┄┄┄┄┄┄┄┄┄┄┄┄┄┄┄┄┄┄┄┄

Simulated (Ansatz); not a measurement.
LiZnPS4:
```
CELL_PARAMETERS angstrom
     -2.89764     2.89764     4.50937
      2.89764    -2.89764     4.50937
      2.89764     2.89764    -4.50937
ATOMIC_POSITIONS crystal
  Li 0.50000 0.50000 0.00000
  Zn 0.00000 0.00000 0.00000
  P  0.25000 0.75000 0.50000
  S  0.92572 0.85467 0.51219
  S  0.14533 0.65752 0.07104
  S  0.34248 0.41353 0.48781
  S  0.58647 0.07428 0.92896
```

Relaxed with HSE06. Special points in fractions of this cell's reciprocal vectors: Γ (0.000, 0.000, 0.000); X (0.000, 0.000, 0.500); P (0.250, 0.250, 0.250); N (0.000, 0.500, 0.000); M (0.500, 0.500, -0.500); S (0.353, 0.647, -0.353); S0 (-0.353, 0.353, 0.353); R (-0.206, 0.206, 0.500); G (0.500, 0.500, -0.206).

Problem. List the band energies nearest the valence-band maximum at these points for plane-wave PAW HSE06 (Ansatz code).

┄┄┄┄┄┄┄┄┄┄┄┄┄┄┄┄┄┄┄┄

### Work instruction
Retype each record in full, please.

### Answer space
Simulated (Ansatz); not a measurement.
LiZnPS4:
```
CELL_PARAMETERS angstrom
     -2.89764     2.89764     4.50937
      2.89764    -2.89764     4.50937
      2.89764     2.89764    -4.50937
ATOMIC_POSITIONS crystal
  Li 0.50000 0.50000 0.00000
  Zn 0.00000 0.00000 0.00000
  P  0.25000 0.75000 0.50000
  S  0.92572 0.85467 0.51219
  S  0.14533 0.65752 0.07104
  S  0.34248 0.41353 0.48781
  S  0.58647 0.07428 0.92896
```

Relaxed with HSE06. Special points in fractions of this cell's reciprocal vectors: Γ (0.000, 0.000, 0.000); X (0.000, 0.000, 0.500); P (0.250, 0.250, 0.250); N (0.000, 0.500, 0.000); M (0.500, 0.500, -0.500); S (0.353, 0.647, -0.353); S0 (-0.353, 0.353, 0.353); R (-0.206, 0.206, 0.500); G (0.500, 0.500, -0.206).

Problem. List the band energies nearest the valence-band maximum at these points for plane-wave PAW HSE06 (Ansatz code).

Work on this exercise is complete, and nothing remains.